# SOURCE INFORMATION
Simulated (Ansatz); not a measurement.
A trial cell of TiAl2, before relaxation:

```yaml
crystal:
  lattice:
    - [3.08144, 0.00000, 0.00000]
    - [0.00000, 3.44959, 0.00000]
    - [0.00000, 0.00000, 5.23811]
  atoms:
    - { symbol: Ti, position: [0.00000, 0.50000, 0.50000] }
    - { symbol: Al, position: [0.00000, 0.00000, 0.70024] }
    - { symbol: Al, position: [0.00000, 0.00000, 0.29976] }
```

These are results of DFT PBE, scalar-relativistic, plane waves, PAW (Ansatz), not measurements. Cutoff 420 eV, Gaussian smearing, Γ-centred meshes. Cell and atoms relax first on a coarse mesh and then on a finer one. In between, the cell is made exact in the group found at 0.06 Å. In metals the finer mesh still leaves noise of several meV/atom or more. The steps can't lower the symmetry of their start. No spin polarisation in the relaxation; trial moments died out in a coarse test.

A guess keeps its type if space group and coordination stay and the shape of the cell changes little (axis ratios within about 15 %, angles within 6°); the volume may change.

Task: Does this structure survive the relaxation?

# EXERCISE
Your task is to repeat each of the records above exactly.

# RESPONSE AREA
Simulated (Ansatz); not a measurement.
A trial cell of TiAl2, before relaxation:

```yaml
crystal:
  lattice:
    - [3.08144, 0.00000, 0.00000]
    - [0.00000, 3.44959, 0.00000]
    - [0.00000, 0.00000, 5.23811]
  atoms:
    - { symbol: Ti, position: [0.00000, 0.50000, 0.50000] }
    - { symbol: Al, position: [0.00000, 0.00000, 0.70024] }
    - { symbol: Al, position: [0.00000, 0.00000, 0.29976] }
```

These are results of DFT PBE, scalar-relativistic, plane waves, PAW (Ansatz), not measurements. Cutoff 420 eV, Gaussian smearing, Γ-centred meshes. Cell and atoms relax first on a coarse mesh and then on a finer one. In between, the cell is made exact in the group found at 0.06 Å. In metals the finer mesh still leaves noise of several meV/atom or more. The steps can't lower the symmetry of their start. No spin polarisation in the relaxation; trial moments died out in a coarse test.

A guess keeps its type if space group and coordination stay and the shape of the cell changes little (axis ratios within about 15 %, angles within 6°); the volume may change.

Task: Does this structure survive the relaxation?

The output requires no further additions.